== DATASET EXCERPTS
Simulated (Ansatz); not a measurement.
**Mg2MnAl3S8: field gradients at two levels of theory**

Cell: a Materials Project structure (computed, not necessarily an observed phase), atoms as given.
====

§ ASSIGNMENT: Retype the data exactly as it reads.

§ YOUR RESPONSE:
Simulated (Ansatz); not a measurement.
**Mg2MnAl3S8: field gradients at two levels of theory**

Cell: a Materials Project structure (computed, not necessarily an observed phase), atoms as given.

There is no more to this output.